**WORK INSTRUCTION**
Below are entries. Reproduce exactly the lines between the line holding "Relaxed with PBE." and the line holding "Problem. List the", inclusive, and only those.

**PROVIDED INFORMATION**
*** Block opens ***
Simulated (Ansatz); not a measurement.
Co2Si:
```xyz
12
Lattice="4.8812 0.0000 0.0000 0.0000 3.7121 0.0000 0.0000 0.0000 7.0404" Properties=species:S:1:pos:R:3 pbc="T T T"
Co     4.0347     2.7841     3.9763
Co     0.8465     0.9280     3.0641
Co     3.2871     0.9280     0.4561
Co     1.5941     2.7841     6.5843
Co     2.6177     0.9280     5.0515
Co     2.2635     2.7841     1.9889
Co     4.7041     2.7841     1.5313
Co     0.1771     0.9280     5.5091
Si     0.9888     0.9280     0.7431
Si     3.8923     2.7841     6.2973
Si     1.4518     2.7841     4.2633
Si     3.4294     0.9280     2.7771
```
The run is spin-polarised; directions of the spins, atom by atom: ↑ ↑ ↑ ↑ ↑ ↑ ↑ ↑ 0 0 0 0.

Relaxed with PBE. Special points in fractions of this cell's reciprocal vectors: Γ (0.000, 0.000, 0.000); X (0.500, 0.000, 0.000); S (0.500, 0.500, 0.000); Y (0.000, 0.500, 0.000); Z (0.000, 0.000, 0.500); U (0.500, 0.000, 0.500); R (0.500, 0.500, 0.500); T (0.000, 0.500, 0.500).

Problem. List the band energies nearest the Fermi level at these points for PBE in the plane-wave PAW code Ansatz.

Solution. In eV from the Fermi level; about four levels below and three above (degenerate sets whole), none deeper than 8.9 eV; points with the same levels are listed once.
*** Block closes ***

**ANSWER SECTION**
Relaxed with PBE. Special points in fractions of this cell's reciprocal vectors: Γ (0.000, 0.000, 0.000); X (0.500, 0.000, 0.000); S (0.500, 0.500, 0.000); Y (0.000, 0.500, 0.000); Z (0.000, 0.000, 0.500); U (0.500, 0.000, 0.500); R (0.500, 0.500, 0.500); T (0.000, 0.500, 0.500).

Problem. List the band energies nearest the Fermi level at these points for PBE in the plane-wave PAW code Ansatz.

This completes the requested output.